[Given information Boundary: Start]
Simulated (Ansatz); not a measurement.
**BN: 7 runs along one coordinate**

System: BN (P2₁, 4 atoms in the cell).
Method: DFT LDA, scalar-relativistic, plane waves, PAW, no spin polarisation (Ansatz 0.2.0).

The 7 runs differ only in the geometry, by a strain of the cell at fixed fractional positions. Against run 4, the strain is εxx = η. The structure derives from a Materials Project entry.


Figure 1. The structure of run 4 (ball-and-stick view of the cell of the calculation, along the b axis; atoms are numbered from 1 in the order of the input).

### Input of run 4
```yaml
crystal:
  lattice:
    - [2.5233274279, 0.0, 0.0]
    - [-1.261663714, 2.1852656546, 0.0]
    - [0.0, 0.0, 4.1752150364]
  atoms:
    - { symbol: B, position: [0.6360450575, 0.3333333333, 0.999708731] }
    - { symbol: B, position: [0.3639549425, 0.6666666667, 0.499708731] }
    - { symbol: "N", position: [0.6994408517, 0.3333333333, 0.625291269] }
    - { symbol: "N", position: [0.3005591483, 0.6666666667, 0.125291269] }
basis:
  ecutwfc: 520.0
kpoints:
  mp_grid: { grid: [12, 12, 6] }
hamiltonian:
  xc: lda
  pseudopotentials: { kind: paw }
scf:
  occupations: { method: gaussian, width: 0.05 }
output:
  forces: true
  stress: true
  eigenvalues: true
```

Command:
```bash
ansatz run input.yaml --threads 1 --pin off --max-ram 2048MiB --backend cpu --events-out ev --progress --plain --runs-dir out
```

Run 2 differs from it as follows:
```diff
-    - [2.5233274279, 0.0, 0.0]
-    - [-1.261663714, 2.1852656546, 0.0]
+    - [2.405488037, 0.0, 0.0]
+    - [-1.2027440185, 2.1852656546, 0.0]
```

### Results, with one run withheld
[Given information Boundary: End]

Exercise ▸
In the data above, repeat exactly each line from the first through the line that contains "Method: DFT LDA, scalar-relativistic, plane", and give nothing else.

Task result ▸
Simulated (Ansatz); not a measurement.
**BN: 7 runs along one coordinate**

System: BN (P2₁, 4 atoms in the cell).
Method: DFT LDA, scalar-relativistic, plane waves, PAW, no spin polarisation (Ansatz 0.2.0).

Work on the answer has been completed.